Return, exactly as written, every line from the first line of the data below through the line that contains "Atoms are numbered".

▶ **DATASET ENTRIES**

....

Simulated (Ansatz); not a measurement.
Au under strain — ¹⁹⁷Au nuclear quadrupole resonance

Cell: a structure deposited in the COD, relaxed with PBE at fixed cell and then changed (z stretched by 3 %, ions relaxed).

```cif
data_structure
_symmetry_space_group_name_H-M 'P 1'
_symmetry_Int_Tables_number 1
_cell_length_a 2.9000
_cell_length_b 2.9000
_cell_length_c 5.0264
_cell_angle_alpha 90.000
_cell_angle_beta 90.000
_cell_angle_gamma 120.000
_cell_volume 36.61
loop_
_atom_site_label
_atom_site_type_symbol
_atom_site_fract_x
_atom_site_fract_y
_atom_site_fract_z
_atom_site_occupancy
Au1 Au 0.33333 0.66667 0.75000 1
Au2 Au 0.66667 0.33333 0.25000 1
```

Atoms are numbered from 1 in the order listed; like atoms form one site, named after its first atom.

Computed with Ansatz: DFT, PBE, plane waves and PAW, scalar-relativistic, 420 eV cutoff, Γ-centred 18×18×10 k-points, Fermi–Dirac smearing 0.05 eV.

....

▶ **TASK RESULT**
Simulated (Ansatz); not a measurement.
Au under strain — ¹⁹⁷Au nuclear quadrupole resonance

Cell: a structure deposited in the COD, relaxed with PBE at fixed cell and then changed (z stretched by 3 %, ions relaxed).

```cif
data_structure
_symmetry_space_group_name_H-M 'P 1'
_symmetry_Int_Tables_number 1
_cell_length_a 2.9000
_cell_length_b 2.9000
_cell_length_c 5.0264
_cell_angle_alpha 90.000
_cell_angle_beta 90.000
_cell_angle_gamma 120.000
_cell_volume 36.61
loop_
_atom_site_label
_atom_site_type_symbol
_atom_site_fract_x
_atom_site_fract_y
_atom_site_fract_z
_atom_site_occupancy
Au1 Au 0.33333 0.66667 0.75000 1
Au2 Au 0.66667 0.33333 0.25000 1
```

Atoms are numbered from 1 in the order listed; like atoms form one site, named after its first atom.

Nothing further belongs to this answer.